- _Work task_
Take the data from its first line. Print each line exactly until the line containing "2 | 2.120 | 11.8 | 0.00 |" has been printed too.

- _Data_
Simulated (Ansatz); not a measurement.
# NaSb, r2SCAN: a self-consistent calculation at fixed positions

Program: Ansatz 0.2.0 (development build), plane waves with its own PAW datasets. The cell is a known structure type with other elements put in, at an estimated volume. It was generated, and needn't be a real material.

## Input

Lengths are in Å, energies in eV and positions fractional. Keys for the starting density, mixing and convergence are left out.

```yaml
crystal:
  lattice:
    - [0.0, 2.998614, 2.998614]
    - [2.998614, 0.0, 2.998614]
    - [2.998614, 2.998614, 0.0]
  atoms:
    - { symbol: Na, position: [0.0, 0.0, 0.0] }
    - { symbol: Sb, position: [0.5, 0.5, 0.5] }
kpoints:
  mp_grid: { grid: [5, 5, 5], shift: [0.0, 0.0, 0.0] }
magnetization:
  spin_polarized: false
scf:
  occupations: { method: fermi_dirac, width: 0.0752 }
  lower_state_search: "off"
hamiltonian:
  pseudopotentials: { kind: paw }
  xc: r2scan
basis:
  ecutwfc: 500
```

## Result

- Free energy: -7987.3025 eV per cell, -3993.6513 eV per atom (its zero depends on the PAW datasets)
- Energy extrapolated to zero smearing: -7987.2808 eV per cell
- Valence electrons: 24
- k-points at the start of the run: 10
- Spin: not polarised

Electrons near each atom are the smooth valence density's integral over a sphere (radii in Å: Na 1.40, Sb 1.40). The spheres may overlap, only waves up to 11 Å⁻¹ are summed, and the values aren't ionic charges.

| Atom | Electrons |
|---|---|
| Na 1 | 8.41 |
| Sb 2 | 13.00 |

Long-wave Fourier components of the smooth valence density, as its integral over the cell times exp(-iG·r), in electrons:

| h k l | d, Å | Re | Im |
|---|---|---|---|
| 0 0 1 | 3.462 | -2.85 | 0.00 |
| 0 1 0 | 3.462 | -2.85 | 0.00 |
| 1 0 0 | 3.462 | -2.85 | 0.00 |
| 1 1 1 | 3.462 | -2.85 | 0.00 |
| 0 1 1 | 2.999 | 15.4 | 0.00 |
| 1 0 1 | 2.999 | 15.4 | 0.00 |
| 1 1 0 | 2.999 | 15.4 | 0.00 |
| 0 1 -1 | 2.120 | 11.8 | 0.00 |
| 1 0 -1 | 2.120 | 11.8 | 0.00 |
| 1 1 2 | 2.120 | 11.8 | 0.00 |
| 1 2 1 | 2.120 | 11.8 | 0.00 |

- _Your solution_
Simulated (Ansatz); not a measurement.
# NaSb, r2SCAN: a self-consistent calculation at fixed positions

Program: Ansatz 0.2.0 (development build), plane waves with its own PAW datasets. The cell is a known structure type with other elements put in, at an estimated volume. It was generated, and needn't be a real material.

## Input

Lengths are in Å, energies in eV and positions fractional. Keys for the starting density, mixing and convergence are left out.

```yaml
crystal:
  lattice:
    - [0.0, 2.998614, 2.998614]
    - [2.998614, 0.0, 2.998614]
    - [2.998614, 2.998614, 0.0]
  atoms:
    - { symbol: Na, position: [0.0, 0.0, 0.0] }
    - { symbol: Sb, position: [0.5, 0.5, 0.5] }
kpoints:
  mp_grid: { grid: [5, 5, 5], shift: [0.0, 0.0, 0.0] }
magnetization:
  spin_polarized: false
scf:
  occupations: { method: fermi_dirac, width: 0.0752 }
  lower_state_search: "off"
hamiltonian:
  pseudopotentials: { kind: paw }
  xc: r2scan
basis:
  ecutwfc: 500
```

## Result

- Free energy: -7987.3025 eV per cell, -3993.6513 eV per atom (its zero depends on the PAW datasets)
- Energy extrapolated to zero smearing: -7987.2808 eV per cell
- Valence electrons: 24
- k-points at the start of the run: 10
- Spin: not polarised

Electrons near each atom are the smooth valence density's integral over a sphere (radii in Å: Na 1.40, Sb 1.40). The spheres may overlap, only waves up to 11 Å⁻¹ are summed, and the values aren't ionic charges.

| Atom | Electrons |
|---|---|
| Na 1 | 8.41 |
| Sb 2 | 13.00 |

Long-wave Fourier components of the smooth valence density, as its integral over the cell times exp(-iG·r), in electrons:

| h k l | d, Å | Re | Im |
|---|---|---|---|
| 0 0 1 | 3.462 | -2.85 | 0.00 |
| 0 1 0 | 3.462 | -2.85 | 0.00 |
| 1 0 0 | 3.462 | -2.85 | 0.00 |
| 1 1 1 | 3.462 | -2.85 | 0.00 |
| 0 1 1 | 2.999 | 15.4 | 0.00 |
| 1 0 1 | 2.999 | 15.4 | 0.00 |
| 1 1 0 | 2.999 | 15.4 | 0.00 |
| 0 1 -1 | 2.120 | 11.8 | 0.00 |
| 1 0 -1 | 2.120 | 11.8 | 0.00 |
| 1 1 2 | 2.120 | 11.8 | 0.00 |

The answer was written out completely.